**WORK TASK**: Go through the data from its first line and retype each line, stopping once the line containing "## (1) Starting point" has been retyped.

⟨

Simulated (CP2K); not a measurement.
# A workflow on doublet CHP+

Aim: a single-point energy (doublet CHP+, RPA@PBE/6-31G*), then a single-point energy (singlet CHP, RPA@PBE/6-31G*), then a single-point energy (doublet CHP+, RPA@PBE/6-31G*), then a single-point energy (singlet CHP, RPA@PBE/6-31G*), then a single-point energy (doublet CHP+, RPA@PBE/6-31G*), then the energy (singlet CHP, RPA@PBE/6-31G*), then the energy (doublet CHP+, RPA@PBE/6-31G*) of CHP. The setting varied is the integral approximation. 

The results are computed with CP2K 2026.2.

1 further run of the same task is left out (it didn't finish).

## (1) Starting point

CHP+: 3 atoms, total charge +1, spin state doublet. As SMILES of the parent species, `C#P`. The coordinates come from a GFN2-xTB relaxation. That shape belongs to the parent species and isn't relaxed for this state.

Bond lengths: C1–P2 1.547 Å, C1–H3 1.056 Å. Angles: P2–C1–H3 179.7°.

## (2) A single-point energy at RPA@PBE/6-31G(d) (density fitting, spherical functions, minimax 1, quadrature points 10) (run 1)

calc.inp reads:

⟩

**RESPONSE AREA**:
Simulated (CP2K); not a measurement.
# A workflow on doublet CHP+

Aim: a single-point energy (doublet CHP+, RPA@PBE/6-31G*), then a single-point energy (singlet CHP, RPA@PBE/6-31G*), then a single-point energy (doublet CHP+, RPA@PBE/6-31G*), then a single-point energy (singlet CHP, RPA@PBE/6-31G*), then a single-point energy (doublet CHP+, RPA@PBE/6-31G*), then the energy (singlet CHP, RPA@PBE/6-31G*), then the energy (doublet CHP+, RPA@PBE/6-31G*) of CHP. The setting varied is the integral approximation. 

The results are computed with CP2K 2026.2.

1 further run of the same task is left out (it didn't finish).

## (1) Starting point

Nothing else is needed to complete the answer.